Below is a listing. Quote from it, exactly, the lines from the one containing "atoms, charge −1**" down to the one containing "A calculation with", both ends included, and nothing else.

--- Supplied data Enclosed Below ---

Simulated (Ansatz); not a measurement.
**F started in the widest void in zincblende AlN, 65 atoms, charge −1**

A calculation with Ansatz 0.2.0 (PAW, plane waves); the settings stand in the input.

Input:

--- End of Enclosed Supplied data ---

Answer section ->
**F started in the widest void in zincblende AlN, 65 atoms, charge −1**

A calculation with Ansatz 0.2.0 (PAW, plane waves); the settings stand in the input.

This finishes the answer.